• **WORK INSTRUCTION**: Restate word for word the lines of the data below, from the first through the one that has "7 | 17.05 |".

• **DATA**:
● ● ●

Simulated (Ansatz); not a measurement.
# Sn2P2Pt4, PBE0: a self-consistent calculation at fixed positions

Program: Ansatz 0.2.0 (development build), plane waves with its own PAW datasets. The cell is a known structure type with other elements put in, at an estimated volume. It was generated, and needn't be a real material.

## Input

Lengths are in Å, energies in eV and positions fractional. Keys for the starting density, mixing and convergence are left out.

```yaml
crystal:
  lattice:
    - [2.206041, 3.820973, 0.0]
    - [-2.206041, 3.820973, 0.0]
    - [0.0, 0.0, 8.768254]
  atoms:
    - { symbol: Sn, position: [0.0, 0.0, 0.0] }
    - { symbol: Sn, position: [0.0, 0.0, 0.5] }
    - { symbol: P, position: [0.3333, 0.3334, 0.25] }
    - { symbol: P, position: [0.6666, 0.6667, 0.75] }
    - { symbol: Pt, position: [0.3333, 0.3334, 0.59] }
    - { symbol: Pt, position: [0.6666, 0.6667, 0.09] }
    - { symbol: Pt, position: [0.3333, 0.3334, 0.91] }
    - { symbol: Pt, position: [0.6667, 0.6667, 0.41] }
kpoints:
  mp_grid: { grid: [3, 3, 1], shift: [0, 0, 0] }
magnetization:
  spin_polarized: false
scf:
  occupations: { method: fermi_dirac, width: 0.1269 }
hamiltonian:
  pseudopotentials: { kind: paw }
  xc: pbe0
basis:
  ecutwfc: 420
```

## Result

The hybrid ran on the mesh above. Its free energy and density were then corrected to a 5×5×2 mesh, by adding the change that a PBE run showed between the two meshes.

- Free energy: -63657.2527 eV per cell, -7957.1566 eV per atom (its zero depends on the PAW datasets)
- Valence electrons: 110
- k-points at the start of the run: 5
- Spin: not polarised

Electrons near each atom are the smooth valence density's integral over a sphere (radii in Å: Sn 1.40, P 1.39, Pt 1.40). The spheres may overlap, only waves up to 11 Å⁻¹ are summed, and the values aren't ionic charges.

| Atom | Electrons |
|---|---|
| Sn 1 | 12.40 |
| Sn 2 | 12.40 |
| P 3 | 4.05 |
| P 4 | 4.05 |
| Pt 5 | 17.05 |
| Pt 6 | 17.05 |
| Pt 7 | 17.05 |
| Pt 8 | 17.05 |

● ● ●

• **TASK RESULT**:
Simulated (Ansatz); not a measurement.
# Sn2P2Pt4, PBE0: a self-consistent calculation at fixed positions

Program: Ansatz 0.2.0 (development build), plane waves with its own PAW datasets. The cell is a known structure type with other elements put in, at an estimated volume. It was generated, and needn't be a real material.

## Input

Lengths are in Å, energies in eV and positions fractional. Keys for the starting density, mixing and convergence are left out.

```yaml
crystal:
  lattice:
    - [2.206041, 3.820973, 0.0]
    - [-2.206041, 3.820973, 0.0]
    - [0.0, 0.0, 8.768254]
  atoms:
    - { symbol: Sn, position: [0.0, 0.0, 0.0] }
    - { symbol: Sn, position: [0.0, 0.0, 0.5] }
    - { symbol: P, position: [0.3333, 0.3334, 0.25] }
    - { symbol: P, position: [0.6666, 0.6667, 0.75] }
    - { symbol: Pt, position: [0.3333, 0.3334, 0.59] }
    - { symbol: Pt, position: [0.6666, 0.6667, 0.09] }
    - { symbol: Pt, position: [0.3333, 0.3334, 0.91] }
    - { symbol: Pt, position: [0.6667, 0.6667, 0.41] }
kpoints:
  mp_grid: { grid: [3, 3, 1], shift: [0, 0, 0] }
magnetization:
  spin_polarized: false
scf:
  occupations: { method: fermi_dirac, width: 0.1269 }
hamiltonian:
  pseudopotentials: { kind: paw }
  xc: pbe0
basis:
  ecutwfc: 420
```

## Result

The hybrid ran on the mesh above. Its free energy and density were then corrected to a 5×5×2 mesh, by adding the change that a PBE run showed between the two meshes.

- Free energy: -63657.2527 eV per cell, -7957.1566 eV per atom (its zero depends on the PAW datasets)
- Valence electrons: 110
- k-points at the start of the run: 5
- Spin: not polarised

Electrons near each atom are the smooth valence density's integral over a sphere (radii in Å: Sn 1.40, P 1.39, Pt 1.40). The spheres may overlap, only waves up to 11 Å⁻¹ are summed, and the values aren't ionic charges.

| Atom | Electrons |
|---|---|
| Sn 1 | 12.40 |
| Sn 2 | 12.40 |
| P 3 | 4.05 |
| P 4 | 4.05 |
| Pt 5 | 17.05 |
| Pt 6 | 17.05 |
| Pt 7 | 17.05 |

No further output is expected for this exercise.